Extracted data -
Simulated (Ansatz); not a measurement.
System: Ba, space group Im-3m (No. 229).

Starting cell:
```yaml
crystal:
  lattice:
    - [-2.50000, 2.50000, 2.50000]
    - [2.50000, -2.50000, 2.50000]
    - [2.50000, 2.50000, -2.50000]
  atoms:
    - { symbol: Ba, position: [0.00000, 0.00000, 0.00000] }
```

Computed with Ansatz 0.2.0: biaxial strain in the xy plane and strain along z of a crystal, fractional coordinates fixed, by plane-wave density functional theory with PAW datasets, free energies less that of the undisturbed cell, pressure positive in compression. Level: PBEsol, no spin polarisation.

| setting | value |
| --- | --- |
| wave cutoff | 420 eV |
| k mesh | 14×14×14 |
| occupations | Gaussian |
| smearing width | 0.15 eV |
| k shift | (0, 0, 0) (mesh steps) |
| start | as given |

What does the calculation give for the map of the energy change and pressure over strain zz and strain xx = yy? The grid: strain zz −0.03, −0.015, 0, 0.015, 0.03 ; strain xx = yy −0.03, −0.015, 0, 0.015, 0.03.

Requirement - Give back the data above exactly, so that every line matches.

Written answer -
Simulated (Ansatz); not a measurement.
System: Ba, space group Im-3m (No. 229).

Starting cell:
```yaml
crystal:
  lattice:
    - [-2.50000, 2.50000, 2.50000]
    - [2.50000, -2.50000, 2.50000]
    - [2.50000, 2.50000, -2.50000]
  atoms:
    - { symbol: Ba, position: [0.00000, 0.00000, 0.00000] }
```

Computed with Ansatz 0.2.0: biaxial strain in the xy plane and strain along z of a crystal, fractional coordinates fixed, by plane-wave density functional theory with PAW datasets, free energies less that of the undisturbed cell, pressure positive in compression. Level: PBEsol, no spin polarisation.

| setting | value |
| --- | --- |
| wave cutoff | 420 eV |
| k mesh | 14×14×14 |
| occupations | Gaussian |
| smearing width | 0.15 eV |
| k shift | (0, 0, 0) (mesh steps) |
| start | as given |

What does the calculation give for the map of the energy change and pressure over strain zz and strain xx = yy? The grid: strain zz −0.03, −0.015, 0, 0.015, 0.03 ; strain xx = yy −0.03, −0.015, 0, 0.015, 0.03.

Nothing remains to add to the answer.